Source information:
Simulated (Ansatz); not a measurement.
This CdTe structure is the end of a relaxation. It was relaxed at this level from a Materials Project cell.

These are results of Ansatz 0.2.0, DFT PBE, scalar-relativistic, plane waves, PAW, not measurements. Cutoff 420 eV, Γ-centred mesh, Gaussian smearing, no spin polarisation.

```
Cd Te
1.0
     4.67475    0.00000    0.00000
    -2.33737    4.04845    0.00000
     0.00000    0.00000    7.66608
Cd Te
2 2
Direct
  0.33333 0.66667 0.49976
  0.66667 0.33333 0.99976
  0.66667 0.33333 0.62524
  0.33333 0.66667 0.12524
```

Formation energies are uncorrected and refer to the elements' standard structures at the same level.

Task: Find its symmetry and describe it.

Action item:
An exact transcription of the entries is needed, complete to the final line.

Response:
Simulated (Ansatz); not a measurement.
This CdTe structure is the end of a relaxation. It was relaxed at this level from a Materials Project cell.

These are results of Ansatz 0.2.0, DFT PBE, scalar-relativistic, plane waves, PAW, not measurements. Cutoff 420 eV, Γ-centred mesh, Gaussian smearing, no spin polarisation.

```
Cd Te
1.0
     4.67475    0.00000    0.00000
    -2.33737    4.04845    0.00000
     0.00000    0.00000    7.66608
Cd Te
2 2
Direct
  0.33333 0.66667 0.49976
  0.66667 0.33333 0.99976
  0.66667 0.33333 0.62524
  0.33333 0.66667 0.12524
```

Formation energies are uncorrected and refer to the elements' standard structures at the same level.

Task: Find its symmetry and describe it.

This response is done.